→ **ASSIGNED TASK**
Give every line of the records exactly, please, from the first up to and including the one containing "Ansatz 0.2.0; Kohn-Sham".

[[ RECORDS SHOWN, beginning ]]

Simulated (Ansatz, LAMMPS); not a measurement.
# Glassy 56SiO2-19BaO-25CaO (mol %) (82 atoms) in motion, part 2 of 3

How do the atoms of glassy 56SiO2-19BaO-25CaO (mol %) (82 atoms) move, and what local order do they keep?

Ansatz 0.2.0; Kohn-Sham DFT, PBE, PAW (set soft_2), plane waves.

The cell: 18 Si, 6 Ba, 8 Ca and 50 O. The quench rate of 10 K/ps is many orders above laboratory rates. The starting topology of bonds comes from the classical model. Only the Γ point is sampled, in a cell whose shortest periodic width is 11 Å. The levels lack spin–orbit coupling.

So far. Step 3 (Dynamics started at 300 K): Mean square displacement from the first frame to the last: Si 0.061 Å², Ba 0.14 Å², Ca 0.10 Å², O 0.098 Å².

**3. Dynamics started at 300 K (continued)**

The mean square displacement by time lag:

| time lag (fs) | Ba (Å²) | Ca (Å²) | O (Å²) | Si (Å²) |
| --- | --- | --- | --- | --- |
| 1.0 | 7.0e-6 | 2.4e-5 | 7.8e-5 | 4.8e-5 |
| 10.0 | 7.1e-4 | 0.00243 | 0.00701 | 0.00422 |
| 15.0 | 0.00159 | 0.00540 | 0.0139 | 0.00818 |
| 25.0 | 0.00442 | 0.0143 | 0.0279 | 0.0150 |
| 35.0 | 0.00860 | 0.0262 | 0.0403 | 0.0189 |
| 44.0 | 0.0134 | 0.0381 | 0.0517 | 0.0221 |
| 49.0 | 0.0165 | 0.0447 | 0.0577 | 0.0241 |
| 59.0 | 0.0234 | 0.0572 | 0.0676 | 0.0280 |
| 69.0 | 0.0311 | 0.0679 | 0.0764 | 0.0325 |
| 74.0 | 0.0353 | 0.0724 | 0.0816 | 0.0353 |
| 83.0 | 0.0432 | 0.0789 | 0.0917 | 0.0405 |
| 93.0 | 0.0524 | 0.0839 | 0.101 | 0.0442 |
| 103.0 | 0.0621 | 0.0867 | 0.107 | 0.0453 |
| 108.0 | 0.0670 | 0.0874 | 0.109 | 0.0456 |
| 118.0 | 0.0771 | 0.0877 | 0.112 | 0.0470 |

[[ RECORDS SHOWN, end ]]

→ **EXERCISE ANSWER**
Simulated (Ansatz, LAMMPS); not a measurement.
# Glassy 56SiO2-19BaO-25CaO (mol %) (82 atoms) in motion, part 2 of 3

How do the atoms of glassy 56SiO2-19BaO-25CaO (mol %) (82 atoms) move, and what local order do they keep?

Ansatz 0.2.0; Kohn-Sham DFT, PBE, PAW (set soft_2), plane waves.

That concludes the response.